[Material provided]

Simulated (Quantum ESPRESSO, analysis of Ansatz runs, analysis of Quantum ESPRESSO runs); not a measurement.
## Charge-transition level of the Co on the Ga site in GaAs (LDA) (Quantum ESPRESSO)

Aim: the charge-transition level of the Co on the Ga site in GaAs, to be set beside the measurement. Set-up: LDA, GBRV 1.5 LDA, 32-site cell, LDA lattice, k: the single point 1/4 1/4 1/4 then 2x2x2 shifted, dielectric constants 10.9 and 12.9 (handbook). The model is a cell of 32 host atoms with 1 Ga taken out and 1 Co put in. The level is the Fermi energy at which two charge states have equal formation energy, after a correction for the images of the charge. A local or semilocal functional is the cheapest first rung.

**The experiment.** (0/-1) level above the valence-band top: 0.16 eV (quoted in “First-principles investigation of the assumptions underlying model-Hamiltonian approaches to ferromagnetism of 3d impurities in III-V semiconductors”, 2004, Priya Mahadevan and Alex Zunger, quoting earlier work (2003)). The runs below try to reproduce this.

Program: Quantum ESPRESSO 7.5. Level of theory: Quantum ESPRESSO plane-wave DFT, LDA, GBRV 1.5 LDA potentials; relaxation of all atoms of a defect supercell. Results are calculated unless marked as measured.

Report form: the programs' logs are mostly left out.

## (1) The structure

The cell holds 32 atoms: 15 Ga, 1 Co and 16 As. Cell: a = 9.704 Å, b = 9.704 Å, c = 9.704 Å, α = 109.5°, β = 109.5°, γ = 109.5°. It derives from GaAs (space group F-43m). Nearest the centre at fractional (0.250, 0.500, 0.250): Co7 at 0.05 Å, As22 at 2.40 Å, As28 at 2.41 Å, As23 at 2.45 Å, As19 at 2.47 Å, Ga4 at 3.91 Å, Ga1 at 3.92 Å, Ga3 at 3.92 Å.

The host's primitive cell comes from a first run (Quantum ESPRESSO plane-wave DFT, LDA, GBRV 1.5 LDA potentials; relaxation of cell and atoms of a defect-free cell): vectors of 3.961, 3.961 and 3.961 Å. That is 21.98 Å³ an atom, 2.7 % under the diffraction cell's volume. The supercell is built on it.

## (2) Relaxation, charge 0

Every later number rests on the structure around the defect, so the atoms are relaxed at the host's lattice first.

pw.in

[/Material provided]

### Work order
Please print the records above exactly from their first line. End with the line containing "## Charge-transition level", and include it.

### Task answer
Simulated (Quantum ESPRESSO, analysis of Ansatz runs, analysis of Quantum ESPRESSO runs); not a measurement.
## Charge-transition level of the Co on the Ga site in GaAs (LDA) (Quantum ESPRESSO)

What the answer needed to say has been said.